__Action item__:
Nothing in the data may be altered; copy it all exactly.

START Dataset records
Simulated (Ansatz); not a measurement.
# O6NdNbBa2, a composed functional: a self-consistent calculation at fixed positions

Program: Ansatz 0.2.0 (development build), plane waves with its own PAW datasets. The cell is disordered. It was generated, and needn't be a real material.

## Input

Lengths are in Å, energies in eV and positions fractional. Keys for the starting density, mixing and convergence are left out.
END Dataset records

__Answer area__:
Simulated (Ansatz); not a measurement.
# O6NdNbBa2, a composed functional: a self-consistent calculation at fixed positions

Program: Ansatz 0.2.0 (development build), plane waves with its own PAW datasets. The cell is disordered. It was generated, and needn't be a real material.

## Input

Lengths are in Å, energies in eV and positions fractional. Keys for the starting density, mixing and convergence are left out.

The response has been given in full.